# Brief:
Restate each entry below without changing a word.

# Recorded information:
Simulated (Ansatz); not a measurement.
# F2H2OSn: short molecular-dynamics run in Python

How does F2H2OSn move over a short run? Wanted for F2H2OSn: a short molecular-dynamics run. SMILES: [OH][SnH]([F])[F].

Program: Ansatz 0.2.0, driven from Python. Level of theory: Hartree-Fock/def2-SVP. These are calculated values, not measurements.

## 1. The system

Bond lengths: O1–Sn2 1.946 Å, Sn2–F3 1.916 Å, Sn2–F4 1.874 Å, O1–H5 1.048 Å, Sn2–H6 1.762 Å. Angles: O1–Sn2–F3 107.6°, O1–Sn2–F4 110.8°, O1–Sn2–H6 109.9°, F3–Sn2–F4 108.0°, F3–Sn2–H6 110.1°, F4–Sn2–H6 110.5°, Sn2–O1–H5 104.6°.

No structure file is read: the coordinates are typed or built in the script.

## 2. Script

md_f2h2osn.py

# Answer box:
Simulated (Ansatz); not a measurement.
# F2H2OSn: short molecular-dynamics run in Python

How does F2H2OSn move over a short run? Wanted for F2H2OSn: a short molecular-dynamics run. SMILES: [OH][SnH]([F])[F].

Program: Ansatz 0.2.0, driven from Python. Level of theory: Hartree-Fock/def2-SVP. These are calculated values, not measurements.

## 1. The system

Bond lengths: O1–Sn2 1.946 Å, Sn2–F3 1.916 Å, Sn2–F4 1.874 Å, O1–H5 1.048 Å, Sn2–H6 1.762 Å. Angles: O1–Sn2–F3 107.6°, O1–Sn2–F4 110.8°, O1–Sn2–H6 109.9°, F3–Sn2–F4 108.0°, F3–Sn2–H6 110.1°, F4–Sn2–H6 110.5°, Sn2–O1–H5 104.6°.

No structure file is read: the coordinates are typed or built in the script.

## 2. Script

md_f2h2osn.py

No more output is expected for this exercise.